## BRIEF
Reproduce precisely the lines between the start of the data below and the line with "The same geometry", both included.

☆ ☆ ☆ ☆ ☆

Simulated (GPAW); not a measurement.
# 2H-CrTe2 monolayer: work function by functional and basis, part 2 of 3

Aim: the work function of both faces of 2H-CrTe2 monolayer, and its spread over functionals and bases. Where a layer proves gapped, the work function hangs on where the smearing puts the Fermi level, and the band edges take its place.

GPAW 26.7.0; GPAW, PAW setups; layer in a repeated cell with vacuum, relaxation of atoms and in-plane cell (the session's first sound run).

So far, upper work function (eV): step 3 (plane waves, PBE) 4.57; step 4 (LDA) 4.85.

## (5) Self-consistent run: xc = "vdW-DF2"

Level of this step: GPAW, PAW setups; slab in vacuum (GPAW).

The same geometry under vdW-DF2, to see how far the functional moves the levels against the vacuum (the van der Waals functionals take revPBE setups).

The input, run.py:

☆ ☆ ☆ ☆ ☆

## EXERCISE OUTPUT
Simulated (GPAW); not a measurement.
# 2H-CrTe2 monolayer: work function by functional and basis, part 2 of 3

Aim: the work function of both faces of 2H-CrTe2 monolayer, and its spread over functionals and bases. Where a layer proves gapped, the work function hangs on where the smearing puts the Fermi level, and the band edges take its place.

GPAW 26.7.0; GPAW, PAW setups; layer in a repeated cell with vacuum, relaxation of atoms and in-plane cell (the session's first sound run).

So far, upper work function (eV): step 3 (plane waves, PBE) 4.57; step 4 (LDA) 4.85.

## (5) Self-consistent run: xc = "vdW-DF2"

Level of this step: GPAW, PAW setups; slab in vacuum (GPAW).

The same geometry under vdW-DF2, to see how far the functional moves the levels against the vacuum (the van der Waals functionals take revPBE setups).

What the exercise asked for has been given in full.